*** Data shown

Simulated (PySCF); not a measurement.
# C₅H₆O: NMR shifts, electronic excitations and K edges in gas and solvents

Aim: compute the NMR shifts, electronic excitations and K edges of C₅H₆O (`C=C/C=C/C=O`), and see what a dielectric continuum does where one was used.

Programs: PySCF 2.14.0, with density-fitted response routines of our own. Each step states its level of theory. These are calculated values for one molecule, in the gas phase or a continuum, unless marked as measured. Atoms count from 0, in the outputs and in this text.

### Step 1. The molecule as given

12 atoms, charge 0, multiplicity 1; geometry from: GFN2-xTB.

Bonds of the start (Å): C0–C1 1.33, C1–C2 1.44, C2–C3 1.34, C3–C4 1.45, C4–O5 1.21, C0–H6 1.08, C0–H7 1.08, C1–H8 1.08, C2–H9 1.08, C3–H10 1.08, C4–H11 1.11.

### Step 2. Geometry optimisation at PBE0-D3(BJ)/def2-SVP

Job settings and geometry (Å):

******

Would you output, from the records above, exactly the run of lines that starts at the line containing "# C₅H₆O: NMR" and ends at the line containing "### Step 2.", and only that run?

# C₅H₆O: NMR shifts, electronic excitations and K edges in gas and solvents

Aim: compute the NMR shifts, electronic excitations and K edges of C₅H₆O (`C=C/C=C/C=O`), and see what a dielectric continuum does where one was used.

Programs: PySCF 2.14.0, with density-fitted response routines of our own. Each step states its level of theory. These are calculated values for one molecule, in the gas phase or a continuum, unless marked as measured. Atoms count from 0, in the outputs and in this text.

### Step 1. The molecule as given

12 atoms, charge 0, multiplicity 1; geometry from: GFN2-xTB.

Bonds of the start (Å): C0–C1 1.33, C1–C2 1.44, C2–C3 1.34, C3–C4 1.45, C4–O5 1.21, C0–H6 1.08, C0–H7 1.08, C1–H8 1.08, C2–H9 1.08, C3–H10 1.08, C4–H11 1.11.

### Step 2. Geometry optimisation at PBE0-D3(BJ)/def2-SVP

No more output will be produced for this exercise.